-- Opening Marker --

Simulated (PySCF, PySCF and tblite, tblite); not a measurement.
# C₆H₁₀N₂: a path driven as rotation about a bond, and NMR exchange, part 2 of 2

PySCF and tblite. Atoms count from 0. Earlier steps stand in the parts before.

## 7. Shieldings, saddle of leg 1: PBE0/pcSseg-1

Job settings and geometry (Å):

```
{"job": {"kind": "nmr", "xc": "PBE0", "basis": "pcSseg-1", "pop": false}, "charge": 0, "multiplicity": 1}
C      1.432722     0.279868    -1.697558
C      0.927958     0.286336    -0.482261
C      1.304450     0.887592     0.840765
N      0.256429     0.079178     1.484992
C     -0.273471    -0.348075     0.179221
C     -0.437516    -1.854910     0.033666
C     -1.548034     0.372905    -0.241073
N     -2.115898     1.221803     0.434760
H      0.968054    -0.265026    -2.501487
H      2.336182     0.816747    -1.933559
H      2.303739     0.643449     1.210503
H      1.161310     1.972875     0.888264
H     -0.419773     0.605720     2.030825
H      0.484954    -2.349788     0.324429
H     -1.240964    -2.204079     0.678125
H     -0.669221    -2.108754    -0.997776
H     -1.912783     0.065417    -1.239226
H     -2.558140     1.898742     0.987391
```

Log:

-- Closing Marker --

**Action item**
What is needed is an exact copy of all the data above.

**Exercise output**
Simulated (PySCF, PySCF and tblite, tblite); not a measurement.
# C₆H₁₀N₂: a path driven as rotation about a bond, and NMR exchange, part 2 of 2

PySCF and tblite. Atoms count from 0. Earlier steps stand in the parts before.

## 7. Shieldings, saddle of leg 1: PBE0/pcSseg-1

Job settings and geometry (Å):

```
{"job": {"kind": "nmr", "xc": "PBE0", "basis": "pcSseg-1", "pop": false}, "charge": 0, "multiplicity": 1}
C      1.432722     0.279868    -1.697558
C      0.927958     0.286336    -0.482261
C      1.304450     0.887592     0.840765
N      0.256429     0.079178     1.484992
C     -0.273471    -0.348075     0.179221
C     -0.437516    -1.854910     0.033666
C     -1.548034     0.372905    -0.241073
N     -2.115898     1.221803     0.434760
H      0.968054    -0.265026    -2.501487
H      2.336182     0.816747    -1.933559
H      2.303739     0.643449     1.210503
H      1.161310     1.972875     0.888264
H     -0.419773     0.605720     2.030825
H      0.484954    -2.349788     0.324429
H     -1.240964    -2.204079     0.678125
H     -0.669221    -2.108754    -0.997776
H     -1.912783     0.065417    -1.239226
H     -2.558140     1.898742     0.987391
```

Log:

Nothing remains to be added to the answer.